→ **Assigned task**
Start at the line in the entries below that contains "## InGa7As8 (alloy, x", stop at the line that contains "The structure was", and output exactly the lines in that span, both ends included.

→ **Supplied material**
++++++++++++++++++++

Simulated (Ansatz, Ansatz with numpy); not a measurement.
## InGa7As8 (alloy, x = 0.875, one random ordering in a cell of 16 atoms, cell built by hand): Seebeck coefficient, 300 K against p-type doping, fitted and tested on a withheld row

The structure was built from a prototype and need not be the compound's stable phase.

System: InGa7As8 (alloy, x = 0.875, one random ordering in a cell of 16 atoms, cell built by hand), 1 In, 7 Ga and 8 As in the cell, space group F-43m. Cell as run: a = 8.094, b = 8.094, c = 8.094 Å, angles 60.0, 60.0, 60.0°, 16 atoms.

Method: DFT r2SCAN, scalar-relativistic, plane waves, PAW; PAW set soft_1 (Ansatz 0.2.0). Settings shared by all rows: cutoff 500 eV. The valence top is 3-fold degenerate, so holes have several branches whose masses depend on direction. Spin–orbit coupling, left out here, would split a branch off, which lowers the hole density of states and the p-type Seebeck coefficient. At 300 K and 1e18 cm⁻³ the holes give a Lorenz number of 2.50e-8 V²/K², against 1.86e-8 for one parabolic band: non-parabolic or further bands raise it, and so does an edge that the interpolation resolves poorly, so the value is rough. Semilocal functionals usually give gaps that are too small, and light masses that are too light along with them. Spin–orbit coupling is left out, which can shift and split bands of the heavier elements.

++++++++++++++++++++

→ **Task output**
## InGa7As8 (alloy, x = 0.875, one random ordering in a cell of 16 atoms, cell built by hand): Seebeck coefficient, 300 K against p-type doping, fitted and tested on a withheld row

The structure was built from a prototype and need not be the compound's stable phase.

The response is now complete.